** The data follows **

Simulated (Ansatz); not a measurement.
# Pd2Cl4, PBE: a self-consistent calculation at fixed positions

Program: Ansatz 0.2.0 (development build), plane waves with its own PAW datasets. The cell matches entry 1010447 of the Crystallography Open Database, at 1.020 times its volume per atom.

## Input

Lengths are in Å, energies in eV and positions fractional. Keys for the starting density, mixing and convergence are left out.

** End of The data **

**Work item:** Every line of the listing must be transcribed exactly.

**Written response:**
Simulated (Ansatz); not a measurement.
# Pd2Cl4, PBE: a self-consistent calculation at fixed positions

Program: Ansatz 0.2.0 (development build), plane waves with its own PAW datasets. The cell matches entry 1010447 of the Crystallography Open Database, at 1.020 times its volume per atom.

## Input

Lengths are in Å, energies in eV and positions fractional. Keys for the starting density, mixing and convergence are left out.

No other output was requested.